**Requirement:**
Transcribe exactly the span of lines that begins the records and ends with the line holding "2 | 11.27 |", both boundary lines included.

**Extracted information:**
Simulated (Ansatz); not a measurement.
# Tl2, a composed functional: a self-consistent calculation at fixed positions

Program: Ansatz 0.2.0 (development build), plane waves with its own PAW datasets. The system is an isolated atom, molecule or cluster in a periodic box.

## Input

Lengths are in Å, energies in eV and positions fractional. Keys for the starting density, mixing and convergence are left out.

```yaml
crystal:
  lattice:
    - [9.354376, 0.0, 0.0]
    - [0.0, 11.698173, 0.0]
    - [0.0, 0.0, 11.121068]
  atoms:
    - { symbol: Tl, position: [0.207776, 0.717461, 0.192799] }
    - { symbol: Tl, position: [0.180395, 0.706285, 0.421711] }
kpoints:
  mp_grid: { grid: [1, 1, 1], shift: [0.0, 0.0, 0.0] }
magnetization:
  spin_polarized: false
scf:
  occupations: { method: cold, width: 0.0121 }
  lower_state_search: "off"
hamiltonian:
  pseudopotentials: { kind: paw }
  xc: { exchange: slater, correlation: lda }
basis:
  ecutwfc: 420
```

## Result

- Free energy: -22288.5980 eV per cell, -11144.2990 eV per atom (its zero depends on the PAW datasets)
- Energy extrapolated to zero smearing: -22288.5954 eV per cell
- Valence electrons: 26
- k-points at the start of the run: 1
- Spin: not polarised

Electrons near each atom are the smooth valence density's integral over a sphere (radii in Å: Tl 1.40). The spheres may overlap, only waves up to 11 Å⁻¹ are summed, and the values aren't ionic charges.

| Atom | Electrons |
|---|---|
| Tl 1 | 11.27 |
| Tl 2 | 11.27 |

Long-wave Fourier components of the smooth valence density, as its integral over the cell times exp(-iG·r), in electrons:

**Response:**
Simulated (Ansatz); not a measurement.
# Tl2, a composed functional: a self-consistent calculation at fixed positions

Program: Ansatz 0.2.0 (development build), plane waves with its own PAW datasets. The system is an isolated atom, molecule or cluster in a periodic box.

## Input

Lengths are in Å, energies in eV and positions fractional. Keys for the starting density, mixing and convergence are left out.

```yaml
crystal:
  lattice:
    - [9.354376, 0.0, 0.0]
    - [0.0, 11.698173, 0.0]
    - [0.0, 0.0, 11.121068]
  atoms:
    - { symbol: Tl, position: [0.207776, 0.717461, 0.192799] }
    - { symbol: Tl, position: [0.180395, 0.706285, 0.421711] }
kpoints:
  mp_grid: { grid: [1, 1, 1], shift: [0.0, 0.0, 0.0] }
magnetization:
  spin_polarized: false
scf:
  occupations: { method: cold, width: 0.0121 }
  lower_state_search: "off"
hamiltonian:
  pseudopotentials: { kind: paw }
  xc: { exchange: slater, correlation: lda }
basis:
  ecutwfc: 420
```

## Result

- Free energy: -22288.5980 eV per cell, -11144.2990 eV per atom (its zero depends on the PAW datasets)
- Energy extrapolated to zero smearing: -22288.5954 eV per cell
- Valence electrons: 26
- k-points at the start of the run: 1
- Spin: not polarised

Electrons near each atom are the smooth valence density's integral over a sphere (radii in Å: Tl 1.40). The spheres may overlap, only waves up to 11 Å⁻¹ are summed, and the values aren't ionic charges.

| Atom | Electrons |
|---|---|
| Tl 1 | 11.27 |
| Tl 2 | 11.27 |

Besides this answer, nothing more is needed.